Work task → Repeat, line for line, the entries below from the first line to the line containing "# Nudged elastic band run: BH8NSi", counting both ends.

Record set →
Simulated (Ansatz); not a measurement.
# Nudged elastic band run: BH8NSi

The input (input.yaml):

Result →
Simulated (Ansatz); not a measurement.
# Nudged elastic band run: BH8NSi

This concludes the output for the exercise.